ACTION ITEM:
Please write out the records exactly.

GIVEN INFORMATION:
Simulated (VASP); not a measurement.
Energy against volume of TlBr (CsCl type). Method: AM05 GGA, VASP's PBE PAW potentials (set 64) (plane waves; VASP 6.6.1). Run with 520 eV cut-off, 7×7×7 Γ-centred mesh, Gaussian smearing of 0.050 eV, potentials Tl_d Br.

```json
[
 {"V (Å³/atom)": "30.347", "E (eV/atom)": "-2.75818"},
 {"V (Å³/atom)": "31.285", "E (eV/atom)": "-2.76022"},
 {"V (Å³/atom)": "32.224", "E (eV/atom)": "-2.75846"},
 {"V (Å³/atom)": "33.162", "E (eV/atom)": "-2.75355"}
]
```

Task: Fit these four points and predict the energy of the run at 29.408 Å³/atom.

WRITTEN ANSWER:
Simulated (VASP); not a measurement.
Energy against volume of TlBr (CsCl type). Method: AM05 GGA, VASP's PBE PAW potentials (set 64) (plane waves; VASP 6.6.1). Run with 520 eV cut-off, 7×7×7 Γ-centred mesh, Gaussian smearing of 0.050 eV, potentials Tl_d Br.

```json
[
 {"V (Å³/atom)": "30.347", "E (eV/atom)": "-2.75818"},
 {"V (Å³/atom)": "31.285", "E (eV/atom)": "-2.76022"},
 {"V (Å³/atom)": "32.224", "E (eV/atom)": "-2.75846"},
 {"V (Å³/atom)": "33.162", "E (eV/atom)": "-2.75355"}
]
```

Task: Fit these four points and predict the energy of the run at 29.408 Å³/atom.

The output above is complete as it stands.